§ Brief
The whole answer is the data below, retyped exactly.

§ Information shown
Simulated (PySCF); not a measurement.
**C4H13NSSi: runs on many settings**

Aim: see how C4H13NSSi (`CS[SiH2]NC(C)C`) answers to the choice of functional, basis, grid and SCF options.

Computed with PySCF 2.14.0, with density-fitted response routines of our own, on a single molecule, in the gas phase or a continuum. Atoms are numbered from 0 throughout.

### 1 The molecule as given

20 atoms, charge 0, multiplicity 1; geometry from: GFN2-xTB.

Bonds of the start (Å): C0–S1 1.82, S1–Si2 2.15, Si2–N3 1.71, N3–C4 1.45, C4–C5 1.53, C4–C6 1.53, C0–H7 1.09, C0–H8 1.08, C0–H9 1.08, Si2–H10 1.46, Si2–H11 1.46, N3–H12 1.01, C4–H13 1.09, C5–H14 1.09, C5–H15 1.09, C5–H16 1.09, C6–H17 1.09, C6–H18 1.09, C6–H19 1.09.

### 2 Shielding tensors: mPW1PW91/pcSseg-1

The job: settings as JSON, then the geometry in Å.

§ Answer section
Simulated (PySCF); not a measurement.
**C4H13NSSi: runs on many settings**

Aim: see how C4H13NSSi (`CS[SiH2]NC(C)C`) answers to the choice of functional, basis, grid and SCF options.

Computed with PySCF 2.14.0, with density-fitted response routines of our own, on a single molecule, in the gas phase or a continuum. Atoms are numbered from 0 throughout.

### 1 The molecule as given

20 atoms, charge 0, multiplicity 1; geometry from: GFN2-xTB.

Bonds of the start (Å): C0–S1 1.82, S1–Si2 2.15, Si2–N3 1.71, N3–C4 1.45, C4–C5 1.53, C4–C6 1.53, C0–H7 1.09, C0–H8 1.08, C0–H9 1.08, Si2–H10 1.46, Si2–H11 1.46, N3–H12 1.01, C4–H13 1.09, C5–H14 1.09, C5–H15 1.09, C5–H16 1.09, C6–H17 1.09, C6–H18 1.09, C6–H19 1.09.

### 2 Shielding tensors: mPW1PW91/pcSseg-1

The job: settings as JSON, then the geometry in Å.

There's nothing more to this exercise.